Task item:
Each entry must appear again exactly as it does in the source.

-- Opening Marker --
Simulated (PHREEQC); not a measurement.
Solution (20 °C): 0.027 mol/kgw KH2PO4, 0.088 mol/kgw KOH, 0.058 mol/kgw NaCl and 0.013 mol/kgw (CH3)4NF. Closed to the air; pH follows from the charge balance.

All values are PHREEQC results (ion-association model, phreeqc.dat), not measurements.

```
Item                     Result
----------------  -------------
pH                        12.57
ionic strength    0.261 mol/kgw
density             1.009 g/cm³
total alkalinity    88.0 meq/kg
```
-- Closing Marker --

Response area:
Simulated (PHREEQC); not a measurement.
Solution (20 °C): 0.027 mol/kgw KH2PO4, 0.088 mol/kgw KOH, 0.058 mol/kgw NaCl and 0.013 mol/kgw (CH3)4NF. Closed to the air; pH follows from the charge balance.

All values are PHREEQC results (ion-association model, phreeqc.dat), not measurements.

```
Item                     Result
----------------  -------------
pH                        12.57
ionic strength    0.261 mol/kgw
density             1.009 g/cm³
total alkalinity    88.0 meq/kg
```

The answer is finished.